============================================================
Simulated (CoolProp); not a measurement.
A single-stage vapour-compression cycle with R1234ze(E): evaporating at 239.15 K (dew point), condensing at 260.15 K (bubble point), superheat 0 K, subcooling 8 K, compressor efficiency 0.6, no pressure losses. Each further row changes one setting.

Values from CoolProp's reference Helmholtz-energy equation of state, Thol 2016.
============================================================

ASSIGNMENT:
The material above should be given again in full, exactly.

TASK SOLUTION:
Simulated (CoolProp); not a measurement.
A single-stage vapour-compression cycle with R1234ze(E): evaporating at 239.15 K (dew point), condensing at 260.15 K (bubble point), superheat 0 K, subcooling 8 K, compressor efficiency 0.6, no pressure losses. Each further row changes one setting.

Values from CoolProp's reference Helmholtz-energy equation of state, Thol 2016.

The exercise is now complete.